- **Task item**: Please repeat the whole listing verbatim.

- **Entries shown**:
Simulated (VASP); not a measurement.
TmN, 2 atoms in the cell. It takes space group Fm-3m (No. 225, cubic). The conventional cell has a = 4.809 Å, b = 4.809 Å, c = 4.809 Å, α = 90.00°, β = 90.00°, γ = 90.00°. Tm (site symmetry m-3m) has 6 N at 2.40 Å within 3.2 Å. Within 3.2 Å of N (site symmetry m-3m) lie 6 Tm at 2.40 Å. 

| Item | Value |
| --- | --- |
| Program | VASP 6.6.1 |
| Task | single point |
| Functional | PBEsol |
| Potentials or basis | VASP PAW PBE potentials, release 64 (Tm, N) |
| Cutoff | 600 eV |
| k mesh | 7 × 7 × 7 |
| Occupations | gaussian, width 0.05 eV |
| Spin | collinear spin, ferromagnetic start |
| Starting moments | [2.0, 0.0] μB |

- **Exercise result**:
Simulated (VASP); not a measurement.
TmN, 2 atoms in the cell. It takes space group Fm-3m (No. 225, cubic). The conventional cell has a = 4.809 Å, b = 4.809 Å, c = 4.809 Å, α = 90.00°, β = 90.00°, γ = 90.00°. Tm (site symmetry m-3m) has 6 N at 2.40 Å within 3.2 Å. Within 3.2 Å of N (site symmetry m-3m) lie 6 Tm at 2.40 Å. 

| Item | Value |
| --- | --- |
| Program | VASP 6.6.1 |
| Task | single point |
| Functional | PBEsol |
| Potentials or basis | VASP PAW PBE potentials, release 64 (Tm, N) |
| Cutoff | 600 eV |
| k mesh | 7 × 7 × 7 |
| Occupations | gaussian, width 0.05 eV |
| Spin | collinear spin, ferromagnetic start |
| Starting moments | [2.0, 0.0] μB |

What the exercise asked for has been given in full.